-.-.-

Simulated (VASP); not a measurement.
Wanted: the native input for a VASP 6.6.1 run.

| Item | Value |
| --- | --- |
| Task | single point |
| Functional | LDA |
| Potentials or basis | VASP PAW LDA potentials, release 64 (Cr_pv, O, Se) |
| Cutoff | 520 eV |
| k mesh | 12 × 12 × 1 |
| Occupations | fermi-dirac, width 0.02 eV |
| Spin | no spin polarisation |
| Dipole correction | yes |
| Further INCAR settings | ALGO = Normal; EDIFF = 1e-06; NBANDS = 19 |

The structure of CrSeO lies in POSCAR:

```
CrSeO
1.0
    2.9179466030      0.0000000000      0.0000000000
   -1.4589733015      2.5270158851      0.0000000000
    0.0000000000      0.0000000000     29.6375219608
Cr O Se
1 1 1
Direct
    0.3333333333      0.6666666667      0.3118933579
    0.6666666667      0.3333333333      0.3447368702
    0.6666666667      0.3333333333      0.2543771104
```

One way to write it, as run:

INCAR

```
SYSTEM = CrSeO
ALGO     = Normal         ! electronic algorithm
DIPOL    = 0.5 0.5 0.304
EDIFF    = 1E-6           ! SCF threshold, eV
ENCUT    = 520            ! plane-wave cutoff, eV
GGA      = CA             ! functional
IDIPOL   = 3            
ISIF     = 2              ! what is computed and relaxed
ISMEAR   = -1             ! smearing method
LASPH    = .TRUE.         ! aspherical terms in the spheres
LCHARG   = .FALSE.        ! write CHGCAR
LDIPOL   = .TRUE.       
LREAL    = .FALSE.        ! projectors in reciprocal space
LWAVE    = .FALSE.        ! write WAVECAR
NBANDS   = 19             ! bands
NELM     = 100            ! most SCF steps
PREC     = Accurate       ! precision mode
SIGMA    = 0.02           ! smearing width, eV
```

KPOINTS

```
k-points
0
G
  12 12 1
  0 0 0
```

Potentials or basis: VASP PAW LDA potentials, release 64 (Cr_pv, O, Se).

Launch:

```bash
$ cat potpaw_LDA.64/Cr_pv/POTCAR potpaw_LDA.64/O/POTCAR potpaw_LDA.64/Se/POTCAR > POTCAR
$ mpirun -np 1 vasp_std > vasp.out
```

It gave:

-.-.-

ASSIGNMENT:
If a line comes after the one containing "width 0.02 eV |", leave it out; set down every line of the data before it, and that line itself, exactly.

WRITTEN REPLY:
Simulated (VASP); not a measurement.
Wanted: the native input for a VASP 6.6.1 run.

| Item | Value |
| --- | --- |
| Task | single point |
| Functional | LDA |
| Potentials or basis | VASP PAW LDA potentials, release 64 (Cr_pv, O, Se) |
| Cutoff | 520 eV |
| k mesh | 12 × 12 × 1 |
| Occupations | fermi-dirac, width 0.02 eV |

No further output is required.